Data to examine →
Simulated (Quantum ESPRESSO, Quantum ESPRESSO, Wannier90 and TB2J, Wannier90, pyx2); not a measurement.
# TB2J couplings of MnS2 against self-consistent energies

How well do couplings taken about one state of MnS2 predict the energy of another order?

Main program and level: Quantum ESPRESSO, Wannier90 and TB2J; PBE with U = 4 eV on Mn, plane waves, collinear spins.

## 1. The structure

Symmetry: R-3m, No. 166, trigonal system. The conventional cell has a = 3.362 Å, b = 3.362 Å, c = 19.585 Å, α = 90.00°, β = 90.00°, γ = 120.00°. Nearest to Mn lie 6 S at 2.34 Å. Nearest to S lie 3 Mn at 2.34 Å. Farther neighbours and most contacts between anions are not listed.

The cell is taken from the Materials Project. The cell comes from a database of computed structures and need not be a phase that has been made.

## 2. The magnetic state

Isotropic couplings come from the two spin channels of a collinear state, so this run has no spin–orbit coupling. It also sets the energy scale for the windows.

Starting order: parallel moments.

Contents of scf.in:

Action item → After locating the line with "## 1. The structure" in the material above, return it and each line after it exactly, ending at the line with "Starting order: parallel moments.".

Answer space →
## 1. The structure

Symmetry: R-3m, No. 166, trigonal system. The conventional cell has a = 3.362 Å, b = 3.362 Å, c = 19.585 Å, α = 90.00°, β = 90.00°, γ = 120.00°. Nearest to Mn lie 6 S at 2.34 Å. Nearest to S lie 3 Mn at 2.34 Å. Farther neighbours and most contacts between anions are not listed.

The cell is taken from the Materials Project. The cell comes from a database of computed structures and need not be a phase that has been made.

## 2. The magnetic state

Isotropic couplings come from the two spin channels of a collinear state, so this run has no spin–orbit coupling. It also sets the energy scale for the windows.

Starting order: parallel moments.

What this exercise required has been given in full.